_Assigned task:_ Here is a set of records. Copy them all exactly.

_Recorded information:_
- Opening Delimiter -

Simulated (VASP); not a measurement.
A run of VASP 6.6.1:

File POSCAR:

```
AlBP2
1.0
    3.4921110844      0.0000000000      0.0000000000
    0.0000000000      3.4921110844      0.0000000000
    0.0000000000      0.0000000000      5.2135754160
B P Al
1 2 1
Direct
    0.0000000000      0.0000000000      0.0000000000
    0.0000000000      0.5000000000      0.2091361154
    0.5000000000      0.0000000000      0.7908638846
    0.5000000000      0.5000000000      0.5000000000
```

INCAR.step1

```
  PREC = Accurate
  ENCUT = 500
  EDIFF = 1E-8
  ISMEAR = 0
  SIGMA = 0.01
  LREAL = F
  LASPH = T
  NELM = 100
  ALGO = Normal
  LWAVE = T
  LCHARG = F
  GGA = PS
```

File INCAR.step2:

- Closing Delimiter -

_Answer section:_
Simulated (VASP); not a measurement.
A run of VASP 6.6.1:

File POSCAR:

```
AlBP2
1.0
    3.4921110844      0.0000000000      0.0000000000
    0.0000000000      3.4921110844      0.0000000000
    0.0000000000      0.0000000000      5.2135754160
B P Al
1 2 1
Direct
    0.0000000000      0.0000000000      0.0000000000
    0.0000000000      0.5000000000      0.2091361154
    0.5000000000      0.0000000000      0.7908638846
    0.5000000000      0.5000000000      0.5000000000
```

INCAR.step1

```
  PREC = Accurate
  ENCUT = 500
  EDIFF = 1E-8
  ISMEAR = 0
  SIGMA = 0.01
  LREAL = F
  LASPH = T
  NELM = 100
  ALGO = Normal
  LWAVE = T
  LCHARG = F
  GGA = PS
```

File INCAR.step2:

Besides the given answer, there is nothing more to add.